┄┄┄┄┄┄

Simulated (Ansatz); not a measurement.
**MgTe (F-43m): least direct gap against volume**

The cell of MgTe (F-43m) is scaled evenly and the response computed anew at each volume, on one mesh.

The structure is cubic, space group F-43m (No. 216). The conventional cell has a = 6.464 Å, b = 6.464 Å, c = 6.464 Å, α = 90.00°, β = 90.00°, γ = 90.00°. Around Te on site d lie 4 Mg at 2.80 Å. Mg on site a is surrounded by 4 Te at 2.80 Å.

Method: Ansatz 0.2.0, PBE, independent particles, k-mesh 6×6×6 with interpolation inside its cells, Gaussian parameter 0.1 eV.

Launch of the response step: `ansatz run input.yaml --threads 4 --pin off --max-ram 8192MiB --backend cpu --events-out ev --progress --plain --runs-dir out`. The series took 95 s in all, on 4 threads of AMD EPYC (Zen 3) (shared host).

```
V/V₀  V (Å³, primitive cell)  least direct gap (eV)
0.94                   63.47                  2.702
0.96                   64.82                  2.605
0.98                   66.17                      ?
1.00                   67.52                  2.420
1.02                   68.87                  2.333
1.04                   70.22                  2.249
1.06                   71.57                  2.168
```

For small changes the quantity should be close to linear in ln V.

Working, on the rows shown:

┄┄┄┄┄┄

Would you please repeat all the entries exactly as written?

Simulated (Ansatz); not a measurement.
**MgTe (F-43m): least direct gap against volume**

The cell of MgTe (F-43m) is scaled evenly and the response computed anew at each volume, on one mesh.

The structure is cubic, space group F-43m (No. 216). The conventional cell has a = 6.464 Å, b = 6.464 Å, c = 6.464 Å, α = 90.00°, β = 90.00°, γ = 90.00°. Around Te on site d lie 4 Mg at 2.80 Å. Mg on site a is surrounded by 4 Te at 2.80 Å.

Method: Ansatz 0.2.0, PBE, independent particles, k-mesh 6×6×6 with interpolation inside its cells, Gaussian parameter 0.1 eV.

Launch of the response step: `ansatz run input.yaml --threads 4 --pin off --max-ram 8192MiB --backend cpu --events-out ev --progress --plain --runs-dir out`. The series took 95 s in all, on 4 threads of AMD EPYC (Zen 3) (shared host).

```
V/V₀  V (Å³, primitive cell)  least direct gap (eV)
0.94                   63.47                  2.702
0.96                   64.82                  2.605
0.98                   66.17                      ?
1.00                   67.52                  2.420
1.02                   68.87                  2.333
1.04                   70.22                  2.249
1.06                   71.57                  2.168
```

For small changes the quantity should be close to linear in ln V.

Working, on the rows shown:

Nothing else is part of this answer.